WORK INSTRUCTION:
Once you have read the records below, write them all out exactly as given.

● ● ●

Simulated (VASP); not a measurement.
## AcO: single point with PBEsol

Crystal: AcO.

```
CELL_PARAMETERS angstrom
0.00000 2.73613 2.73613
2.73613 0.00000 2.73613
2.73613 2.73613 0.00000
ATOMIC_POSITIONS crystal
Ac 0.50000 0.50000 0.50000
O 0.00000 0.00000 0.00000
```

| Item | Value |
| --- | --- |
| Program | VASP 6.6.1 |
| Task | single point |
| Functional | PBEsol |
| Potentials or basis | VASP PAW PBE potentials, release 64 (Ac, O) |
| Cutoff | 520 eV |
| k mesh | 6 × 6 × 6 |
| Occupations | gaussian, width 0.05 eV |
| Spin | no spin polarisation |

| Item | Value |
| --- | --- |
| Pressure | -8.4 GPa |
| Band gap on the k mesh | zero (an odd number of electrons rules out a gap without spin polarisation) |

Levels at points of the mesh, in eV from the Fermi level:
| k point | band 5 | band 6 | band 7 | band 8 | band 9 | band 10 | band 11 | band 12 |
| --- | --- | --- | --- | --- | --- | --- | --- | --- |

● ● ●

TASK OUTPUT:
Simulated (VASP); not a measurement.
## AcO: single point with PBEsol

Crystal: AcO.

```
CELL_PARAMETERS angstrom
0.00000 2.73613 2.73613
2.73613 0.00000 2.73613
2.73613 2.73613 0.00000
ATOMIC_POSITIONS crystal
Ac 0.50000 0.50000 0.50000
O 0.00000 0.00000 0.00000
```

| Item | Value |
| --- | --- |
| Program | VASP 6.6.1 |
| Task | single point |
| Functional | PBEsol |
| Potentials or basis | VASP PAW PBE potentials, release 64 (Ac, O) |
| Cutoff | 520 eV |
| k mesh | 6 × 6 × 6 |
| Occupations | gaussian, width 0.05 eV |
| Spin | no spin polarisation |

| Item | Value |
| --- | --- |
| Pressure | -8.4 GPa |
| Band gap on the k mesh | zero (an odd number of electrons rules out a gap without spin polarisation) |

Levels at points of the mesh, in eV from the Fermi level:
| k point | band 5 | band 6 | band 7 | band 8 | band 9 | band 10 | band 11 | band 12 |
| --- | --- | --- | --- | --- | --- | --- | --- | --- |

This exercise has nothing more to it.